### ACTION ITEM
Write out the following listing's lines from the one with "Strains are applied" to the one with "Calculations: PBE (Ansatz, a", exactly, with both included and no others.

===== DATASET ENTRIES

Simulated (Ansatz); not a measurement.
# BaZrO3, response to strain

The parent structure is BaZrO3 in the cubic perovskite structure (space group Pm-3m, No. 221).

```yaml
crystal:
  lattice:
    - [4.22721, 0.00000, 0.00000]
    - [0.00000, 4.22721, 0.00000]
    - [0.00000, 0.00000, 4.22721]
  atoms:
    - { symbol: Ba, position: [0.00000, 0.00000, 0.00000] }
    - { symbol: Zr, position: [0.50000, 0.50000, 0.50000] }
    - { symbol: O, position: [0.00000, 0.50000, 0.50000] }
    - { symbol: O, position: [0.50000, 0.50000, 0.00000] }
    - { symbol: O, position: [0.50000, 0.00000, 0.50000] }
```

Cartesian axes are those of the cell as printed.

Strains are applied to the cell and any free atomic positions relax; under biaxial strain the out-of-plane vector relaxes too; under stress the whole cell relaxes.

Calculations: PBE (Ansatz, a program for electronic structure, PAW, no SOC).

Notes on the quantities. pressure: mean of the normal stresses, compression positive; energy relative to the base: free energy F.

==========

### WRITTEN ANSWER
Strains are applied to the cell and any free atomic positions relax; under biaxial strain the out-of-plane vector relaxes too; under stress the whole cell relaxes.

Calculations: PBE (Ansatz, a program for electronic structure, PAW, no SOC).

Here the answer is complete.